(Stored data):
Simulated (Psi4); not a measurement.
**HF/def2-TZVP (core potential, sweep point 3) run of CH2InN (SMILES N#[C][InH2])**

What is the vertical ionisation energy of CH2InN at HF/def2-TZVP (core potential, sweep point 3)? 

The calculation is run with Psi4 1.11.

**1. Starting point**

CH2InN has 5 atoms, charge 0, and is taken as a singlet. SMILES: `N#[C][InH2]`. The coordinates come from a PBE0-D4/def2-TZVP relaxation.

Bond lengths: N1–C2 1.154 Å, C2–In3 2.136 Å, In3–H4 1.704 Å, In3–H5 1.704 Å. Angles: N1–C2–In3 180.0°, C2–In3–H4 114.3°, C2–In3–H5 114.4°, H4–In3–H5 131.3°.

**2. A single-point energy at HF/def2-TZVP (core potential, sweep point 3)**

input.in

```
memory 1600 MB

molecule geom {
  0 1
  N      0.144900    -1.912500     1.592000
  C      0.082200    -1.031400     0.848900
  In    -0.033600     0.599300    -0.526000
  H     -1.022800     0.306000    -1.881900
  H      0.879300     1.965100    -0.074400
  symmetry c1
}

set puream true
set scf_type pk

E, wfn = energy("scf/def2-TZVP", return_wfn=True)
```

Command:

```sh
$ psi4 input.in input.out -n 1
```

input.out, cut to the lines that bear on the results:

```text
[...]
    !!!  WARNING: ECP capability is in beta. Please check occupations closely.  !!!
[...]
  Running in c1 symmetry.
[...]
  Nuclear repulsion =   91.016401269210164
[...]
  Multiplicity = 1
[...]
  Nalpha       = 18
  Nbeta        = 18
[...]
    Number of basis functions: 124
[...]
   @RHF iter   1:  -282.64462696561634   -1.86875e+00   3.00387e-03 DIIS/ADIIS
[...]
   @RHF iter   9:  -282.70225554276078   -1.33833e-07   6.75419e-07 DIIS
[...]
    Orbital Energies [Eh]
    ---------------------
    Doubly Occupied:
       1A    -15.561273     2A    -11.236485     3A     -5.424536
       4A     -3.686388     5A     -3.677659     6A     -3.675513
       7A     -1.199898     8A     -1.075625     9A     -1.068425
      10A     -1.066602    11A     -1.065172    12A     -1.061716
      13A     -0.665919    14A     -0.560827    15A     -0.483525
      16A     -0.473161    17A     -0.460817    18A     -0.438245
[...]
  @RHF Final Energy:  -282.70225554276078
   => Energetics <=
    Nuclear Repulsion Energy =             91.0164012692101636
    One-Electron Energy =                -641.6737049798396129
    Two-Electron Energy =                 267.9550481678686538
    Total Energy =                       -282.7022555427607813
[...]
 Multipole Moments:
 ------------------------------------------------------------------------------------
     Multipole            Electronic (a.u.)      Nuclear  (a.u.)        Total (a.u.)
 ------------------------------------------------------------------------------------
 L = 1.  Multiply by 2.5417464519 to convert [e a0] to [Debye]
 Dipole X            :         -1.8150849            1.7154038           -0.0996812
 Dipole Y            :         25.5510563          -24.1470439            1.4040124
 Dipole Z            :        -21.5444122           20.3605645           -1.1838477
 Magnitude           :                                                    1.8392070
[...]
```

(Assigned task): Looking back over the data above, restate word for word the lines that begin at the line with "The calculation is run with Psi4 1.11." and end at the line with "Bond lengths: N1–C2", inclusive.

(Written response):
The calculation is run with Psi4 1.11.

**1. Starting point**

CH2InN has 5 atoms, charge 0, and is taken as a singlet. SMILES: `N#[C][InH2]`. The coordinates come from a PBE0-D4/def2-TZVP relaxation.

Bond lengths: N1–C2 1.154 Å, C2–In3 2.136 Å, In3–H4 1.704 Å, In3–H5 1.704 Å. Angles: N1–C2–In3 180.0°, C2–In3–H4 114.3°, C2–In3–H5 114.4°, H4–In3–H5 131.3°.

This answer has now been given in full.